ASSIGNMENT: Below are some records; return each one exactly.

RECORDED DATA:
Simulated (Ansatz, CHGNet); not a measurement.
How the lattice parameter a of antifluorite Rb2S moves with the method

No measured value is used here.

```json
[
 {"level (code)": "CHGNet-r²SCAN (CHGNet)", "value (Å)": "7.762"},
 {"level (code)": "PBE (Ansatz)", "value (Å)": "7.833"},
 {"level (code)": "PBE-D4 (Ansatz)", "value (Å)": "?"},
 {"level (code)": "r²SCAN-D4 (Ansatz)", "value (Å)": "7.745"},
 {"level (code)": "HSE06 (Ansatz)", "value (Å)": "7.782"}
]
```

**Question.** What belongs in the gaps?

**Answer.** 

ANSWER AREA:
Simulated (Ansatz, CHGNet); not a measurement.
How the lattice parameter a of antifluorite Rb2S moves with the method

No measured value is used here.

```json
[
 {"level (code)": "CHGNet-r²SCAN (CHGNet)", "value (Å)": "7.762"},
 {"level (code)": "PBE (Ansatz)", "value (Å)": "7.833"},
 {"level (code)": "PBE-D4 (Ansatz)", "value (Å)": "?"},
 {"level (code)": "r²SCAN-D4 (Ansatz)", "value (Å)": "7.745"},
 {"level (code)": "HSE06 (Ansatz)", "value (Å)": "7.782"}
]
```

**Question.** What belongs in the gaps?

**Answer.** 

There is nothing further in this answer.